### REQUIRED ACTION
Your output should be the full listing, unchanged.

### EXCERPTED DATA
BEGIN
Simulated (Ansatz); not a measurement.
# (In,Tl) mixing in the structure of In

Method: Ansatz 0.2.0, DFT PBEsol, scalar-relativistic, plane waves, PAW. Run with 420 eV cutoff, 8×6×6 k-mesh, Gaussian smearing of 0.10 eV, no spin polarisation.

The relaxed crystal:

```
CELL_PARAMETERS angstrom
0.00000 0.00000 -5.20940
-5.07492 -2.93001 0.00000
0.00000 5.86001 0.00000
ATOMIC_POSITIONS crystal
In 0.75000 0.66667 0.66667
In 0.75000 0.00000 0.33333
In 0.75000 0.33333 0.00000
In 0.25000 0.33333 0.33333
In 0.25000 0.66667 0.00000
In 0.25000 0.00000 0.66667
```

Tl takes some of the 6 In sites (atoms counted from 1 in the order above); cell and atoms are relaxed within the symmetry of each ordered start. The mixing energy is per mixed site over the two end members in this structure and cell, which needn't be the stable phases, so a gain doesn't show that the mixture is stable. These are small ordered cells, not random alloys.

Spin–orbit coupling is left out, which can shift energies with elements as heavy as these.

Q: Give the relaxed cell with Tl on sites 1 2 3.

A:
END

### WRITTEN SOLUTION
Simulated (Ansatz); not a measurement.
# (In,Tl) mixing in the structure of In

Method: Ansatz 0.2.0, DFT PBEsol, scalar-relativistic, plane waves, PAW. Run with 420 eV cutoff, 8×6×6 k-mesh, Gaussian smearing of 0.10 eV, no spin polarisation.

The relaxed crystal:

```
CELL_PARAMETERS angstrom
0.00000 0.00000 -5.20940
-5.07492 -2.93001 0.00000
0.00000 5.86001 0.00000
ATOMIC_POSITIONS crystal
In 0.75000 0.66667 0.66667
In 0.75000 0.00000 0.33333
In 0.75000 0.33333 0.00000
In 0.25000 0.33333 0.33333
In 0.25000 0.66667 0.00000
In 0.25000 0.00000 0.66667
```

Tl takes some of the 6 In sites (atoms counted from 1 in the order above); cell and atoms are relaxed within the symmetry of each ordered start. The mixing energy is per mixed site over the two end members in this structure and cell, which needn't be the stable phases, so a gain doesn't show that the mixture is stable. These are small ordered cells, not random alloys.

Spin–orbit coupling is left out, which can shift energies with elements as heavy as these.

Q: Give the relaxed cell with Tl on sites 1 2 3.

A:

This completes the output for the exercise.